**ACTION ITEM**
The entries below must be repeated exactly. None may be skipped.

**MATERIAL SHOWN**
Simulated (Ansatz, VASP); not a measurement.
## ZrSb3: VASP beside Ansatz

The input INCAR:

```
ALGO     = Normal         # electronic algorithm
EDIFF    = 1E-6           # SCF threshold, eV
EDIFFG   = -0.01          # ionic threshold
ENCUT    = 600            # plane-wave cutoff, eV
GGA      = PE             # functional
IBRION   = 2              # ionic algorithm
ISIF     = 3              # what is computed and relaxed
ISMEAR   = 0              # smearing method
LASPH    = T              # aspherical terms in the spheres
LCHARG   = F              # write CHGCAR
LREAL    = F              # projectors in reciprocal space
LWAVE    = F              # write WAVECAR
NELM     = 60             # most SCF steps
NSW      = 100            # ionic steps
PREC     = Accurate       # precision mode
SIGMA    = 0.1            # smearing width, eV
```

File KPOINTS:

**EXERCISE RESPONSE**
Simulated (Ansatz, VASP); not a measurement.
## ZrSb3: VASP beside Ansatz

The input INCAR:

```
ALGO     = Normal         # electronic algorithm
EDIFF    = 1E-6           # SCF threshold, eV
EDIFFG   = -0.01          # ionic threshold
ENCUT    = 600            # plane-wave cutoff, eV
GGA      = PE             # functional
IBRION   = 2              # ionic algorithm
ISIF     = 3              # what is computed and relaxed
ISMEAR   = 0              # smearing method
LASPH    = T              # aspherical terms in the spheres
LCHARG   = F              # write CHGCAR
LREAL    = F              # projectors in reciprocal space
LWAVE    = F              # write WAVECAR
NELM     = 60             # most SCF steps
NSW      = 100            # ionic steps
PREC     = Accurate       # precision mode
SIGMA    = 0.1            # smearing width, eV
```

File KPOINTS:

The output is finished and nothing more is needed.